• [Supplied records]
-- Opening Marker --

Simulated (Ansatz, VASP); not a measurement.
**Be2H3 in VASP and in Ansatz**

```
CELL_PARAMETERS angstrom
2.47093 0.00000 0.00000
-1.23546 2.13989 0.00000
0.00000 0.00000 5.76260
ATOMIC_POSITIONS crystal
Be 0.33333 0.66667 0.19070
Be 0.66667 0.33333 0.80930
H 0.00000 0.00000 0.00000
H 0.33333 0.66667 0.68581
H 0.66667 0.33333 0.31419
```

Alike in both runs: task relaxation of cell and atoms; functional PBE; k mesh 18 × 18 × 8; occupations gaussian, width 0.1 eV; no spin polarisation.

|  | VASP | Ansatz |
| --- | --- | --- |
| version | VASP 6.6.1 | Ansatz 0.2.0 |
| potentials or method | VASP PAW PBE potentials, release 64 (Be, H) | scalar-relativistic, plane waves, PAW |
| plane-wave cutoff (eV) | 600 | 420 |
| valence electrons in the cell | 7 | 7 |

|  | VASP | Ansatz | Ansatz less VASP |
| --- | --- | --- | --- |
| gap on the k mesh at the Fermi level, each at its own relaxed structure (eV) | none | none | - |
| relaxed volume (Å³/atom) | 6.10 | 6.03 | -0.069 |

-- Closing Marker --

• [Assignment] Exact transcription of the listing is needed, with no line left out.

• [Task result]
Simulated (Ansatz, VASP); not a measurement.
**Be2H3 in VASP and in Ansatz**

```
CELL_PARAMETERS angstrom
2.47093 0.00000 0.00000
-1.23546 2.13989 0.00000
0.00000 0.00000 5.76260
ATOMIC_POSITIONS crystal
Be 0.33333 0.66667 0.19070
Be 0.66667 0.33333 0.80930
H 0.00000 0.00000 0.00000
H 0.33333 0.66667 0.68581
H 0.66667 0.33333 0.31419
```

Alike in both runs: task relaxation of cell and atoms; functional PBE; k mesh 18 × 18 × 8; occupations gaussian, width 0.1 eV; no spin polarisation.

|  | VASP | Ansatz |
| --- | --- | --- |
| version | VASP 6.6.1 | Ansatz 0.2.0 |
| potentials or method | VASP PAW PBE potentials, release 64 (Be, H) | scalar-relativistic, plane waves, PAW |
| plane-wave cutoff (eV) | 600 | 420 |
| valence electrons in the cell | 7 | 7 |

|  | VASP | Ansatz | Ansatz less VASP |
| --- | --- | --- | --- |
| gap on the k mesh at the Fermi level, each at its own relaxed structure (eV) | none | none | - |
| relaxed volume (Å³/atom) | 6.10 | 6.03 | -0.069 |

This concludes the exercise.